Assigned task >> Take the data and return it in full. Change nothing.

*** Supplied data Section Begins ***

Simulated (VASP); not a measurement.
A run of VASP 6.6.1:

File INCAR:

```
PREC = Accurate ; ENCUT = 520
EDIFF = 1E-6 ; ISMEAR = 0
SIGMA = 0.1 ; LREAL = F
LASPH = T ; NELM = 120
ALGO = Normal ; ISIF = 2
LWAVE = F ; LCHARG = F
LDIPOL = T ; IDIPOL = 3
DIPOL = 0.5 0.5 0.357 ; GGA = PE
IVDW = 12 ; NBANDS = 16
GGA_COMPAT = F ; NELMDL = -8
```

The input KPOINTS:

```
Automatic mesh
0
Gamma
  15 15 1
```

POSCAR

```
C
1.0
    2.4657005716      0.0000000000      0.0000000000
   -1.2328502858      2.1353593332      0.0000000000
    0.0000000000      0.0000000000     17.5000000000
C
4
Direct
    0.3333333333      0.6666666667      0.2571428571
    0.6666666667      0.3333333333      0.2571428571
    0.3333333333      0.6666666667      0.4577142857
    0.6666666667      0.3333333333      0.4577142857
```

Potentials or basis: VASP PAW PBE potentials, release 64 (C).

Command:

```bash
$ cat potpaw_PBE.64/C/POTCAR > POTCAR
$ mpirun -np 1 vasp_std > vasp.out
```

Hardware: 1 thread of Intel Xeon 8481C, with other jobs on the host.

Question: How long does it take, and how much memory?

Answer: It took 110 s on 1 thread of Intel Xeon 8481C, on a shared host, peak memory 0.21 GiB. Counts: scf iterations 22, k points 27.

*** Supplied data Section Ends ***

Exercise answer >>
Simulated (VASP); not a measurement.
A run of VASP 6.6.1:

File INCAR:

```
PREC = Accurate ; ENCUT = 520
EDIFF = 1E-6 ; ISMEAR = 0
SIGMA = 0.1 ; LREAL = F
LASPH = T ; NELM = 120
ALGO = Normal ; ISIF = 2
LWAVE = F ; LCHARG = F
LDIPOL = T ; IDIPOL = 3
DIPOL = 0.5 0.5 0.357 ; GGA = PE
IVDW = 12 ; NBANDS = 16
GGA_COMPAT = F ; NELMDL = -8
```

The input KPOINTS:

```
Automatic mesh
0
Gamma
  15 15 1
```

POSCAR

```
C
1.0
    2.4657005716      0.0000000000      0.0000000000
   -1.2328502858      2.1353593332      0.0000000000
    0.0000000000      0.0000000000     17.5000000000
C
4
Direct
    0.3333333333      0.6666666667      0.2571428571
    0.6666666667      0.3333333333      0.2571428571
    0.3333333333      0.6666666667      0.4577142857
    0.6666666667      0.3333333333      0.4577142857
```

Potentials or basis: VASP PAW PBE potentials, release 64 (C).

Command:

```bash
$ cat potpaw_PBE.64/C/POTCAR > POTCAR
$ mpirun -np 1 vasp_std > vasp.out
```

Hardware: 1 thread of Intel Xeon 8481C, with other jobs on the host.

Question: How long does it take, and how much memory?

Answer: It took 110 s on 1 thread of Intel Xeon 8481C, on a shared host, peak memory 0.21 GiB. Counts: scf iterations 22, k points 27.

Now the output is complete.